#### Given entries
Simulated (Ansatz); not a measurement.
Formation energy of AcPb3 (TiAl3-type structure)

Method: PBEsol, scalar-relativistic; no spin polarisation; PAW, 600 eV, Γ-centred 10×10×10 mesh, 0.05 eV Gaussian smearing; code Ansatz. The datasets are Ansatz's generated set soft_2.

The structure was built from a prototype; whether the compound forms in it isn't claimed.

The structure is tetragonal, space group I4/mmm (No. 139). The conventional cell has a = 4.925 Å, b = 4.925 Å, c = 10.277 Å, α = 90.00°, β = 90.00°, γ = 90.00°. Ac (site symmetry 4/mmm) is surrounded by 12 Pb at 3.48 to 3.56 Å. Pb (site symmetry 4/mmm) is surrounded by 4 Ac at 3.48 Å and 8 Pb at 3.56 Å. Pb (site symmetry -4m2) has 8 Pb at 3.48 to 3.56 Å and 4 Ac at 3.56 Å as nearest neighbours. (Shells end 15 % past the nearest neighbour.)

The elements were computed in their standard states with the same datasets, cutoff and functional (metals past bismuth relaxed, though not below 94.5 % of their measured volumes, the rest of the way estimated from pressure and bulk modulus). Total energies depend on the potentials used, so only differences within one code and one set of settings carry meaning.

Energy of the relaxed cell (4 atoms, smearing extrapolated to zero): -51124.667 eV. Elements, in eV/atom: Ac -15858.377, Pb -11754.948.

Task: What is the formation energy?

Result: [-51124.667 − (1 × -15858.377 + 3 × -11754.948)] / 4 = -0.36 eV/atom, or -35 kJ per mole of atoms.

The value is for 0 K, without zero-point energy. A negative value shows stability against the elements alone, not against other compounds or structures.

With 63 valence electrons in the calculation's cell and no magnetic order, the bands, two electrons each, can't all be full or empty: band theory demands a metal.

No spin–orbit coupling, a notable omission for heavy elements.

#### Activity
Only the lines from the opening of the material through the line with "The structure is" should be echoed, exactly as written.

#### Exercise result
Simulated (Ansatz); not a measurement.
Formation energy of AcPb3 (TiAl3-type structure)

Method: PBEsol, scalar-relativistic; no spin polarisation; PAW, 600 eV, Γ-centred 10×10×10 mesh, 0.05 eV Gaussian smearing; code Ansatz. The datasets are Ansatz's generated set soft_2.

The structure was built from a prototype; whether the compound forms in it isn't claimed.

The structure is tetragonal, space group I4/mmm (No. 139). The conventional cell has a = 4.925 Å, b = 4.925 Å, c = 10.277 Å, α = 90.00°, β = 90.00°, γ = 90.00°. Ac (site symmetry 4/mmm) is surrounded by 12 Pb at 3.48 to 3.56 Å. Pb (site symmetry 4/mmm) is surrounded by 4 Ac at 3.48 Å and 8 Pb at 3.56 Å. Pb (site symmetry -4m2) has 8 Pb at 3.48 to 3.56 Å and 4 Ac at 3.56 Å as nearest neighbours. (Shells end 15 % past the nearest neighbour.)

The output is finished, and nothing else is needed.